■ ACTION ITEM
Return every line of the data below word for word, including the punctuation.

____________________
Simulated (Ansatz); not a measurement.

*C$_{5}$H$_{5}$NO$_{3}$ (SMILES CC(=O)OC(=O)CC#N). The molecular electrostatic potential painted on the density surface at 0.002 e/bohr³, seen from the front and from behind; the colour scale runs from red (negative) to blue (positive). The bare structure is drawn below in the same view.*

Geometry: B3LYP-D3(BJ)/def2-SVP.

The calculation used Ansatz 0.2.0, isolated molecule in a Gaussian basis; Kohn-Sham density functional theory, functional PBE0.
____________________

■ WRITTEN REPLY
Simulated (Ansatz); not a measurement.

*C$_{5}$H$_{5}$NO$_{3}$ (SMILES CC(=O)OC(=O)CC#N). The molecular electrostatic potential painted on the density surface at 0.002 e/bohr³, seen from the front and from behind; the colour scale runs from red (negative) to blue (positive). The bare structure is drawn below in the same view.*

Geometry: B3LYP-D3(BJ)/def2-SVP.

The calculation used Ansatz 0.2.0, isolated molecule in a Gaussian basis; Kohn-Sham density functional theory, functional PBE0.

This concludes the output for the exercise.